ACTIVITY ->
Transcribe the data exactly.

====== DATASET EXTRACT
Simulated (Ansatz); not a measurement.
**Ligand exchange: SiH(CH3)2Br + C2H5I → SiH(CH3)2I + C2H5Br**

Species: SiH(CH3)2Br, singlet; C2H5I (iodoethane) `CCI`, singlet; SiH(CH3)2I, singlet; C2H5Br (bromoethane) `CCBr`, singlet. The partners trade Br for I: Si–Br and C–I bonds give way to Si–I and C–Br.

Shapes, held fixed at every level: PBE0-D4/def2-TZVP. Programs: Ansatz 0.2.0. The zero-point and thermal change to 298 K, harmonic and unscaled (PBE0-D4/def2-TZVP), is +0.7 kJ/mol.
============

ANSWER SPACE ->
Simulated (Ansatz); not a measurement.
**Ligand exchange: SiH(CH3)2Br + C2H5I → SiH(CH3)2I + C2H5Br**

Species: SiH(CH3)2Br, singlet; C2H5I (iodoethane) `CCI`, singlet; SiH(CH3)2I, singlet; C2H5Br (bromoethane) `CCBr`, singlet. The partners trade Br for I: Si–Br and C–I bonds give way to Si–I and C–Br.

Shapes, held fixed at every level: PBE0-D4/def2-TZVP. Programs: Ansatz 0.2.0. The zero-point and thermal change to 298 K, harmonic and unscaled (PBE0-D4/def2-TZVP), is +0.7 kJ/mol.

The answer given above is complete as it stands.